■ **Assigned task**:
Word for word, transcribe the data below.

■ **The data**:
»»
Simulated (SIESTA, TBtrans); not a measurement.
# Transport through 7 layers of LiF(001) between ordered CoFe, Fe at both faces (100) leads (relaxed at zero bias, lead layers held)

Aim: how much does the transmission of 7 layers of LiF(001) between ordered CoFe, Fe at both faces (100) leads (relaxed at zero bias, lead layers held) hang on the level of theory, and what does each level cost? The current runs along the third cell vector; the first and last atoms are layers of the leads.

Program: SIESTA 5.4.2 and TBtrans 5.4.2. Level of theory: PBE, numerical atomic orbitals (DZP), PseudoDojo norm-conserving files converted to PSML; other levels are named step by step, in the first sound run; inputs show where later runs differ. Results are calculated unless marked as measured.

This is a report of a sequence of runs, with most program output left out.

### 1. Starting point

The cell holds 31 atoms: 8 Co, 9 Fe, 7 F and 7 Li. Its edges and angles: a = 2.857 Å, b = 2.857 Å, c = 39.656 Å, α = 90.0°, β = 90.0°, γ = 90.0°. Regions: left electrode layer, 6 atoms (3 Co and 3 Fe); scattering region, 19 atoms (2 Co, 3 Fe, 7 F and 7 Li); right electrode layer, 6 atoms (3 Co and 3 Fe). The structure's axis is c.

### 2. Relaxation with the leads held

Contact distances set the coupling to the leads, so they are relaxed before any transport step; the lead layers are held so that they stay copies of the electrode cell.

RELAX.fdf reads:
««

■ **Task response**:
Simulated (SIESTA, TBtrans); not a measurement.
# Transport through 7 layers of LiF(001) between ordered CoFe, Fe at both faces (100) leads (relaxed at zero bias, lead layers held)

Aim: how much does the transmission of 7 layers of LiF(001) between ordered CoFe, Fe at both faces (100) leads (relaxed at zero bias, lead layers held) hang on the level of theory, and what does each level cost? The current runs along the third cell vector; the first and last atoms are layers of the leads.

Program: SIESTA 5.4.2 and TBtrans 5.4.2. Level of theory: PBE, numerical atomic orbitals (DZP), PseudoDojo norm-conserving files converted to PSML; other levels are named step by step, in the first sound run; inputs show where later runs differ. Results are calculated unless marked as measured.

This is a report of a sequence of runs, with most program output left out.

### 1. Starting point

The cell holds 31 atoms: 8 Co, 9 Fe, 7 F and 7 Li. Its edges and angles: a = 2.857 Å, b = 2.857 Å, c = 39.656 Å, α = 90.0°, β = 90.0°, γ = 90.0°. Regions: left electrode layer, 6 atoms (3 Co and 3 Fe); scattering region, 19 atoms (2 Co, 3 Fe, 7 F and 7 Li); right electrode layer, 6 atoms (3 Co and 3 Fe). The structure's axis is c.

### 2. Relaxation with the leads held

Contact distances set the coupling to the leads, so they are relaxed before any transport step; the lead layers are held so that they stay copies of the electrode cell.

RELAX.fdf reads:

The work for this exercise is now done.